********
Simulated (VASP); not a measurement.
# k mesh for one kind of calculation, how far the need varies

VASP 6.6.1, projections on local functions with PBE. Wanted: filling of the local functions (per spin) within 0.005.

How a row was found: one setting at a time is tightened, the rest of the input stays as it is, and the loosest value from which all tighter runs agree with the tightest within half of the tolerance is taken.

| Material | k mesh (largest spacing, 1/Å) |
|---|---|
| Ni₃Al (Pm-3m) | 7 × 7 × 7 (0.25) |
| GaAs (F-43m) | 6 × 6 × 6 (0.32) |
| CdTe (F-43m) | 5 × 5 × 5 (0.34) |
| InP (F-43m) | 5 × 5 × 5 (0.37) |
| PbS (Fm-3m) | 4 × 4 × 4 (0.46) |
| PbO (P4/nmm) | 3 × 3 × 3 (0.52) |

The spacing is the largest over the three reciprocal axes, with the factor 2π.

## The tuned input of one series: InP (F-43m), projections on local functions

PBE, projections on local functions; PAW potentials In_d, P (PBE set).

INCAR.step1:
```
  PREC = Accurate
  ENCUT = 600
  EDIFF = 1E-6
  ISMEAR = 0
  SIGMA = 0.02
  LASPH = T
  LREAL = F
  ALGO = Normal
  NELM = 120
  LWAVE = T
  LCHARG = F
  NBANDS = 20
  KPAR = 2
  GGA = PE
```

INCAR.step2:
********

_ACTIVITY_: All entries above must be reproduced without a single change.

_PROBLEM SOLUTION_:
Simulated (VASP); not a measurement.
# k mesh for one kind of calculation, how far the need varies

VASP 6.6.1, projections on local functions with PBE. Wanted: filling of the local functions (per spin) within 0.005.

How a row was found: one setting at a time is tightened, the rest of the input stays as it is, and the loosest value from which all tighter runs agree with the tightest within half of the tolerance is taken.

| Material | k mesh (largest spacing, 1/Å) |
|---|---|
| Ni₃Al (Pm-3m) | 7 × 7 × 7 (0.25) |
| GaAs (F-43m) | 6 × 6 × 6 (0.32) |
| CdTe (F-43m) | 5 × 5 × 5 (0.34) |
| InP (F-43m) | 5 × 5 × 5 (0.37) |
| PbS (Fm-3m) | 4 × 4 × 4 (0.46) |
| PbO (P4/nmm) | 3 × 3 × 3 (0.52) |

The spacing is the largest over the three reciprocal axes, with the factor 2π.

## The tuned input of one series: InP (F-43m), projections on local functions

PBE, projections on local functions; PAW potentials In_d, P (PBE set).

INCAR.step1:
```
  PREC = Accurate
  ENCUT = 600
  EDIFF = 1E-6
  ISMEAR = 0
  SIGMA = 0.02
  LASPH = T
  LREAL = F
  ALGO = Normal
  NELM = 120
  LWAVE = T
  LCHARG = F
  NBANDS = 20
  KPAR = 2
  GGA = PE
```

INCAR.step2:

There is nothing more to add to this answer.